Work task -
The line containing "The starting structure, seen" marks the end: restate word for word every line from the first line of the entries below through that one.

Exercise data: Begin
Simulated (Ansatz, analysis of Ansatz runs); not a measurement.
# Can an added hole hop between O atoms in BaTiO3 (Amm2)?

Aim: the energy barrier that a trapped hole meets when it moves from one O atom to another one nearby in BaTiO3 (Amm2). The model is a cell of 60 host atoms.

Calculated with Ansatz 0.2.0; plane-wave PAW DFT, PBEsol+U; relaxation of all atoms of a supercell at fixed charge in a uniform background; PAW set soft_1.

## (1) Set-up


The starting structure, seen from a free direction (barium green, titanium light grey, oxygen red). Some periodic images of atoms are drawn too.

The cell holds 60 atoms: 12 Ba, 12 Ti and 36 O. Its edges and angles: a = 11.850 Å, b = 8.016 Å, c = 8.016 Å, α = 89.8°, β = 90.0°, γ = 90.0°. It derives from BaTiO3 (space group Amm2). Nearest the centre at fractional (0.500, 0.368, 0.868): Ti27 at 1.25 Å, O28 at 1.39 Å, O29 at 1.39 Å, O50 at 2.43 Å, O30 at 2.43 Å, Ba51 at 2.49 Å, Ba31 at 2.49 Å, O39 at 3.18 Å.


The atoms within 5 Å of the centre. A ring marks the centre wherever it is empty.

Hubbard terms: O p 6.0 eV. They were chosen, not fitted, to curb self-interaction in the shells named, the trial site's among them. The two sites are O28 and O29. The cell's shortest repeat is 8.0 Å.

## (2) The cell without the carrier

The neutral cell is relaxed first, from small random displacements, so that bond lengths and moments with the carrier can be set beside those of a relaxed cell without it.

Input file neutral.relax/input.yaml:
Exercise data: End

Result -
Simulated (Ansatz, analysis of Ansatz runs); not a measurement.
# Can an added hole hop between O atoms in BaTiO3 (Amm2)?

Aim: the energy barrier that a trapped hole meets when it moves from one O atom to another one nearby in BaTiO3 (Amm2). The model is a cell of 60 host atoms.

Calculated with Ansatz 0.2.0; plane-wave PAW DFT, PBEsol+U; relaxation of all atoms of a supercell at fixed charge in a uniform background; PAW set soft_1.

## (1) Set-up


The starting structure, seen from a free direction (barium green, titanium light grey, oxygen red). Some periodic images of atoms are drawn too.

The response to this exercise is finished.